Copy the listing out in full. Keep every word as it is.

◇ ◇ ◇ ◇ ◇

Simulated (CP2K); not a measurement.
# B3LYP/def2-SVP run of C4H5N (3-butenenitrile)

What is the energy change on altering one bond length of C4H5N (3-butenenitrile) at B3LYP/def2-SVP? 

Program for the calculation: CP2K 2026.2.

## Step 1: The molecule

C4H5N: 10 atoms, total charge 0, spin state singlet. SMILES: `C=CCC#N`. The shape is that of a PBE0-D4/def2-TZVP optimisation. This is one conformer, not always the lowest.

◇ ◇ ◇ ◇ ◇

== WRITTEN RESPONSE ==
Simulated (CP2K); not a measurement.
# B3LYP/def2-SVP run of C4H5N (3-butenenitrile)

What is the energy change on altering one bond length of C4H5N (3-butenenitrile) at B3LYP/def2-SVP? 

Program for the calculation: CP2K 2026.2.

## Step 1: The molecule

C4H5N: 10 atoms, total charge 0, spin state singlet. SMILES: `C=CCC#N`. The shape is that of a PBE0-D4/def2-TZVP optimisation. This is one conformer, not always the lowest.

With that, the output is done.